> **Source information**
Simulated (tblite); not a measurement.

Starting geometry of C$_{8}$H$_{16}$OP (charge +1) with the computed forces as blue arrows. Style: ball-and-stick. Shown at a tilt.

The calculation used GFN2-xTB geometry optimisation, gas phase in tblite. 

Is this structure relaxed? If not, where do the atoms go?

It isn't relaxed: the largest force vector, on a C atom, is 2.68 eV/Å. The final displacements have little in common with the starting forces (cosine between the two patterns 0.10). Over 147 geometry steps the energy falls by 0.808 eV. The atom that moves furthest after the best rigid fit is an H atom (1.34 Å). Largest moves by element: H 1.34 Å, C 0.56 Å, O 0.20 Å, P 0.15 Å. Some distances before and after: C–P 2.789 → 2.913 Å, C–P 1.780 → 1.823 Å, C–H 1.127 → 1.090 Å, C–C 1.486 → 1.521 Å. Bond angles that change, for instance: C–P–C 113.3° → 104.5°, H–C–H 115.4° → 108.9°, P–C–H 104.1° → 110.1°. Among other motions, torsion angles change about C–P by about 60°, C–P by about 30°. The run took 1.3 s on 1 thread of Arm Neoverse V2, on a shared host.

> **Task item**
Nothing beyond the lines from the start of the entries through the line with "Is this structure" should appear. Repeat those lines exactly, both ends included.

> **Exercise answer**
Simulated (tblite); not a measurement.

Starting geometry of C$_{8}$H$_{16}$OP (charge +1) with the computed forces as blue arrows. Style: ball-and-stick. Shown at a tilt.

The calculation used GFN2-xTB geometry optimisation, gas phase in tblite. 

Is this structure relaxed? If not, where do the atoms go?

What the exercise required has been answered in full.